- [WORK INSTRUCTION]: Quote only the lines from the top of the listing below down to and including the line with "Around each Y".

- [EXTRACTED ENTRIES]:
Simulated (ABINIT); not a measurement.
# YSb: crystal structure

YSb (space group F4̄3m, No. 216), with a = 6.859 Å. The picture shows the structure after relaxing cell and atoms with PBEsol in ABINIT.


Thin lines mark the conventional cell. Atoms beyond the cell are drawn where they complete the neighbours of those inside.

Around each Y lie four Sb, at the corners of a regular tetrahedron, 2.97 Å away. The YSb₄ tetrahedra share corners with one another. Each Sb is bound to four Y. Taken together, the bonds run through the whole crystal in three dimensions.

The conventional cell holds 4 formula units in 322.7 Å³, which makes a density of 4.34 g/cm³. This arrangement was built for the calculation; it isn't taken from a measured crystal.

- [WRITTEN ANSWER]:
Simulated (ABINIT); not a measurement.
# YSb: crystal structure

YSb (space group F4̄3m, No. 216), with a = 6.859 Å. The picture shows the structure after relaxing cell and atoms with PBEsol in ABINIT.


Thin lines mark the conventional cell. Atoms beyond the cell are drawn where they complete the neighbours of those inside.

Around each Y lie four Sb, at the corners of a regular tetrahedron, 2.97 Å away. The YSb₄ tetrahedra share corners with one another. Each Sb is bound to four Y. Taken together, the bonds run through the whole crystal in three dimensions.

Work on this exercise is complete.